-- BRIEF --
When you reach the line containing "Symmetry: Pnma, No." in the records below, start copying exactly, and stop once you have copied the line containing "The first start".

---- GIVEN RECORDS
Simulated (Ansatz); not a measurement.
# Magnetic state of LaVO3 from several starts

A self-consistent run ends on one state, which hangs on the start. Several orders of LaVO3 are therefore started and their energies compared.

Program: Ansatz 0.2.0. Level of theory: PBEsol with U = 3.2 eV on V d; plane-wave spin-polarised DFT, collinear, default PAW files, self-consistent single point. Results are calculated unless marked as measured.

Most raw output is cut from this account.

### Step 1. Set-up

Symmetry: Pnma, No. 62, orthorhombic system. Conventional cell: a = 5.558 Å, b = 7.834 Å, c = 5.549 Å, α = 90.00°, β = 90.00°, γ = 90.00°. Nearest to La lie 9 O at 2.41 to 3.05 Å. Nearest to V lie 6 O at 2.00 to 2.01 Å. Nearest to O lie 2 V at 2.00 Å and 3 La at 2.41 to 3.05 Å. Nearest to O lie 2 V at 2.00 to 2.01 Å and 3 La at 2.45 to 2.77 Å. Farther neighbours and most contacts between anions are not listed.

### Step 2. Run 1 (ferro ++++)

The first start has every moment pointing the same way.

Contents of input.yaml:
--------

-- RESPONSE --
Symmetry: Pnma, No. 62, orthorhombic system. Conventional cell: a = 5.558 Å, b = 7.834 Å, c = 5.549 Å, α = 90.00°, β = 90.00°, γ = 90.00°. Nearest to La lie 9 O at 2.41 to 3.05 Å. Nearest to V lie 6 O at 2.00 to 2.01 Å. Nearest to O lie 2 V at 2.00 Å and 3 La at 2.41 to 3.05 Å. Nearest to O lie 2 V at 2.00 to 2.01 Å and 3 La at 2.45 to 2.77 Å. Farther neighbours and most contacts between anions are not listed.

### Step 2. Run 1 (ferro ++++)

The first start has every moment pointing the same way.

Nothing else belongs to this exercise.